▸ REQUIREMENT: Only the first line of the listing and the lines after it, up to and including the one containing "### Which one is relaxed?", should be retyped exactly.

★ ★ ★ ★ ★ ★ ★

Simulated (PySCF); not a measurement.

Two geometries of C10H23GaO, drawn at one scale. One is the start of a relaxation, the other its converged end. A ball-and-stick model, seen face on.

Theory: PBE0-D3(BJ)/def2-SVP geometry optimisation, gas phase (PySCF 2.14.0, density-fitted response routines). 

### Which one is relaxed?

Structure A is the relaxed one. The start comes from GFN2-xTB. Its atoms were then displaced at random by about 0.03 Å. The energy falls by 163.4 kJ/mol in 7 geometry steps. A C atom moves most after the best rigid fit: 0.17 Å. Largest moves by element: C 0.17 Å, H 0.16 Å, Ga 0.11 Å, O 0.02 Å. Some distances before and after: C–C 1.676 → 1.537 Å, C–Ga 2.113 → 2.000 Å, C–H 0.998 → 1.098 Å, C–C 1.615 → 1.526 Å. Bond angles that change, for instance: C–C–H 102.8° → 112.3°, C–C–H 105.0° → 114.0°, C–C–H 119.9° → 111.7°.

★ ★ ★ ★ ★ ★ ★

▸ TASK OUTPUT:
Simulated (PySCF); not a measurement.

Two geometries of C10H23GaO, drawn at one scale. One is the start of a relaxation, the other its converged end. A ball-and-stick model, seen face on.

Theory: PBE0-D3(BJ)/def2-SVP geometry optimisation, gas phase (PySCF 2.14.0, density-fitted response routines). 

### Which one is relaxed?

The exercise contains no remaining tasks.